> SUPPLIED DATA
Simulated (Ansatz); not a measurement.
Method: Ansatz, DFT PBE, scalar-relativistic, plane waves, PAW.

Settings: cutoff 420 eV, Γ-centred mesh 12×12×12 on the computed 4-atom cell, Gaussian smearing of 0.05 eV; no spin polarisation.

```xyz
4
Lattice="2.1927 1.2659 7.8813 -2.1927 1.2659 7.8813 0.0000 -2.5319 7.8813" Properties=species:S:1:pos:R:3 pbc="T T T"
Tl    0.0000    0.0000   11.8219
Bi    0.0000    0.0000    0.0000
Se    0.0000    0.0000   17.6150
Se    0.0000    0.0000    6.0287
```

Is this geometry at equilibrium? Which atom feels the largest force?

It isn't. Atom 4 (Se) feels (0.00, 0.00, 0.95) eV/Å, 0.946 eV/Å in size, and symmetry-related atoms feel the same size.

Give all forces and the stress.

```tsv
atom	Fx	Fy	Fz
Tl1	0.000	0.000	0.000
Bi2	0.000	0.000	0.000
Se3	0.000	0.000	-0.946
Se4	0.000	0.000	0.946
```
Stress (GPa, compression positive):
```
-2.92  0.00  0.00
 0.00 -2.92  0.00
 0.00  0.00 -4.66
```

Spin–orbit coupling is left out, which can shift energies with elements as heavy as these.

> BRIEF
Reproduce exactly every line that sits between the start of the entries and the line bearing "Is this geometry", counting both of those lines.

> EXERCISE RESULT
Simulated (Ansatz); not a measurement.
Method: Ansatz, DFT PBE, scalar-relativistic, plane waves, PAW.

Settings: cutoff 420 eV, Γ-centred mesh 12×12×12 on the computed 4-atom cell, Gaussian smearing of 0.05 eV; no spin polarisation.

```xyz
4
Lattice="2.1927 1.2659 7.8813 -2.1927 1.2659 7.8813 0.0000 -2.5319 7.8813" Properties=species:S:1:pos:R:3 pbc="T T T"
Tl    0.0000    0.0000   11.8219
Bi    0.0000    0.0000    0.0000
Se    0.0000    0.0000   17.6150
Se    0.0000    0.0000    6.0287
```

Is this geometry at equilibrium? Which atom feels the largest force?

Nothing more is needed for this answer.